Activity:
Give back exactly the lines of the entries below from the line with "S 8 | 5.16 |" to the line with "3.079 | 32.6 | 0.00 |", inclusive, and only those.

──────

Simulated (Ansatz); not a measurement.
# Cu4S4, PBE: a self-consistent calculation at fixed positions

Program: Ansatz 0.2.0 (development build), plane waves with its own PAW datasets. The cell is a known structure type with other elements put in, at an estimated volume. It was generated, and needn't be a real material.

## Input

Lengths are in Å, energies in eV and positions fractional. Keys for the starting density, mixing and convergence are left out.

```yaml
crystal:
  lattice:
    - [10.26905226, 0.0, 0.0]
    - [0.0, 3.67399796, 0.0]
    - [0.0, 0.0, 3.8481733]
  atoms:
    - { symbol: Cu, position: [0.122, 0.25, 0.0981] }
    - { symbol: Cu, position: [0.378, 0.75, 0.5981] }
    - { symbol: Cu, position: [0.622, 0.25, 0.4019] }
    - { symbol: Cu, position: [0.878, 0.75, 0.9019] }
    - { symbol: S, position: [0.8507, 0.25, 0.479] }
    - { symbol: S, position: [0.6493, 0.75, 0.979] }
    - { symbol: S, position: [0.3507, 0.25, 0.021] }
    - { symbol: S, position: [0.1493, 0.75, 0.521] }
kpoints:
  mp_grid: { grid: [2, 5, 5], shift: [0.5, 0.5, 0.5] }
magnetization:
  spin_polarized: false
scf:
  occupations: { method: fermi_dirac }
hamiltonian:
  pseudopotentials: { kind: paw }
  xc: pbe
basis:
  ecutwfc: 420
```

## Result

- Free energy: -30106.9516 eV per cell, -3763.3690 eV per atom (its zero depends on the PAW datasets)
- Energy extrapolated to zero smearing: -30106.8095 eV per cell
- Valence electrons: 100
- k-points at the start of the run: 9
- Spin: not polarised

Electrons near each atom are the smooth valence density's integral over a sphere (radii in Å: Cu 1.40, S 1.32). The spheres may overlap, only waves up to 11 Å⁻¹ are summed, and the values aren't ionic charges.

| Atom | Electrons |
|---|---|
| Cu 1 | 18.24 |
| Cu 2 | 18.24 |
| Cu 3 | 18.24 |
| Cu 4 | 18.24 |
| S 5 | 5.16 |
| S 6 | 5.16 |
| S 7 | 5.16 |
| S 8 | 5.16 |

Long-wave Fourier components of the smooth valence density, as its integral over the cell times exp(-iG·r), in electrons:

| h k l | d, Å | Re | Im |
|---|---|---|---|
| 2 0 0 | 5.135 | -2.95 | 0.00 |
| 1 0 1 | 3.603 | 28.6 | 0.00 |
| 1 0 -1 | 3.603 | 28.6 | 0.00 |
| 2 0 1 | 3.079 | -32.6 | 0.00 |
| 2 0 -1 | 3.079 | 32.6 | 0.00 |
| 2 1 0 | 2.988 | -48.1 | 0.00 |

──────

Task result:
| S 8 | 5.16 |

Long-wave Fourier components of the smooth valence density, as its integral over the cell times exp(-iG·r), in electrons:

| h k l | d, Å | Re | Im |
|---|---|---|---|
| 2 0 0 | 5.135 | -2.95 | 0.00 |
| 1 0 1 | 3.603 | 28.6 | 0.00 |
| 1 0 -1 | 3.603 | 28.6 | 0.00 |
| 2 0 1 | 3.079 | -32.6 | 0.00 |
| 2 0 -1 | 3.079 | 32.6 | 0.00 |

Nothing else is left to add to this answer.